======== Listed entries

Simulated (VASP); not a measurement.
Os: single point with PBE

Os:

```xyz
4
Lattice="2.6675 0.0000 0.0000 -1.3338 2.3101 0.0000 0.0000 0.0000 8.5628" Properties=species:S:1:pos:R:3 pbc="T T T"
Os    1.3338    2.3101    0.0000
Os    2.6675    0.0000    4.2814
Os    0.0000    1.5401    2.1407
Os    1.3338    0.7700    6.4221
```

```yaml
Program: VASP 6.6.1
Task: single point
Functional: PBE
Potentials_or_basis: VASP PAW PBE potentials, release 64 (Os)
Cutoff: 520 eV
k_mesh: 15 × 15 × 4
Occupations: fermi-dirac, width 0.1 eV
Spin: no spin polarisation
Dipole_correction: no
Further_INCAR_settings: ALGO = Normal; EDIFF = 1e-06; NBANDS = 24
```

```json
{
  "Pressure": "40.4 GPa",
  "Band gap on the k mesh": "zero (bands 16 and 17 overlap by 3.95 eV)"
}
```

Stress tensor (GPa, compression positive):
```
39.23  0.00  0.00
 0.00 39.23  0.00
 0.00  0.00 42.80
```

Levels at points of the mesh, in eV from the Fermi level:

================

Work order: Please reproduce all of the records exactly as they stand.

Your solution:
Simulated (VASP); not a measurement.
Os: single point with PBE

Os:

```xyz
4
Lattice="2.6675 0.0000 0.0000 -1.3338 2.3101 0.0000 0.0000 0.0000 8.5628" Properties=species:S:1:pos:R:3 pbc="T T T"
Os    1.3338    2.3101    0.0000
Os    2.6675    0.0000    4.2814
Os    0.0000    1.5401    2.1407
Os    1.3338    0.7700    6.4221
```

```yaml
Program: VASP 6.6.1
Task: single point
Functional: PBE
Potentials_or_basis: VASP PAW PBE potentials, release 64 (Os)
Cutoff: 520 eV
k_mesh: 15 × 15 × 4
Occupations: fermi-dirac, width 0.1 eV
Spin: no spin polarisation
Dipole_correction: no
Further_INCAR_settings: ALGO = Normal; EDIFF = 1e-06; NBANDS = 24
```

```json
{
  "Pressure": "40.4 GPa",
  "Band gap on the k mesh": "zero (bands 16 and 17 overlap by 3.95 eV)"
}
```

Stress tensor (GPa, compression positive):
```
39.23  0.00  0.00
 0.00 39.23  0.00
 0.00  0.00 42.80
```

Levels at points of the mesh, in eV from the Fermi level:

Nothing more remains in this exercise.